**DATASET RECORDS**
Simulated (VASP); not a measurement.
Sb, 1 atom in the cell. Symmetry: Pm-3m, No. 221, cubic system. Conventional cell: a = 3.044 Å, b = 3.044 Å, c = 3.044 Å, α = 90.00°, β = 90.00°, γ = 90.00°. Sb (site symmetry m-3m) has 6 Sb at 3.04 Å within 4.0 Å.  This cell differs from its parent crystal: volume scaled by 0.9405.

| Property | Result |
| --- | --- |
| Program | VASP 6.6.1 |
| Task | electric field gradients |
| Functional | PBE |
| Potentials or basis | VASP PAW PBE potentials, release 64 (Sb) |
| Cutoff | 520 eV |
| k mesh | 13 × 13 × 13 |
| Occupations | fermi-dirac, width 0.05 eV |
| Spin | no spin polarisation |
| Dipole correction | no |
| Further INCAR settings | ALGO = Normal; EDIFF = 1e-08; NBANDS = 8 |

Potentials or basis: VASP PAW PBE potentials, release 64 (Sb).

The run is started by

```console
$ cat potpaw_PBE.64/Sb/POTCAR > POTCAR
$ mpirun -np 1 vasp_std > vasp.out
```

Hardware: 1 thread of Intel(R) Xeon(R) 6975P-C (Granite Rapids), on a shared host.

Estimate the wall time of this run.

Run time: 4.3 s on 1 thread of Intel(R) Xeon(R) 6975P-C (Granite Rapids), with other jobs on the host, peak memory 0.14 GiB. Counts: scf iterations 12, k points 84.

**WORK REQUEST**
The reply should consist solely of the lines above from the one that has "13 × 13 × 13 |" through the one that has "Estimate the wall time of this run.", reproduced exactly.

**WRITTEN SOLUTION**
| k mesh | 13 × 13 × 13 |
| Occupations | fermi-dirac, width 0.05 eV |
| Spin | no spin polarisation |
| Dipole correction | no |
| Further INCAR settings | ALGO = Normal; EDIFF = 1e-08; NBANDS = 8 |

Potentials or basis: VASP PAW PBE potentials, release 64 (Sb).

The run is started by

```console
$ cat potpaw_PBE.64/Sb/POTCAR > POTCAR
$ mpirun -np 1 vasp_std > vasp.out
```

Hardware: 1 thread of Intel(R) Xeon(R) 6975P-C (Granite Rapids), on a shared host.

Estimate the wall time of this run.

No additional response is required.